● **Task item**:
In the listing that follows, locate the line containing "Take Ge₂Sb₂Te₅ in" and the line containing "Cell and atoms are relaxed at each pressure.". Retype exactly those two lines and every line between them, and nothing more.

● **Dataset entries**:
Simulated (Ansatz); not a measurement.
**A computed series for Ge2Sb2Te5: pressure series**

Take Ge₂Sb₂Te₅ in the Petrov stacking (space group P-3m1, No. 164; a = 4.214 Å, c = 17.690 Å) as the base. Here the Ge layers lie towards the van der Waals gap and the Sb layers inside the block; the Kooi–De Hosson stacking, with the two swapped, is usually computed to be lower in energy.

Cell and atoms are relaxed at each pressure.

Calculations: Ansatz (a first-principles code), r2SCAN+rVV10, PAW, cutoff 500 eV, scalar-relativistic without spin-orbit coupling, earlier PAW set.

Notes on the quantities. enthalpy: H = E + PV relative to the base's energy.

● **Answer space**:
Take Ge₂Sb₂Te₅ in the Petrov stacking (space group P-3m1, No. 164; a = 4.214 Å, c = 17.690 Å) as the base. Here the Ge layers lie towards the van der Waals gap and the Sb layers inside the block; the Kooi–De Hosson stacking, with the two swapped, is usually computed to be lower in energy.

Cell and atoms are relaxed at each pressure.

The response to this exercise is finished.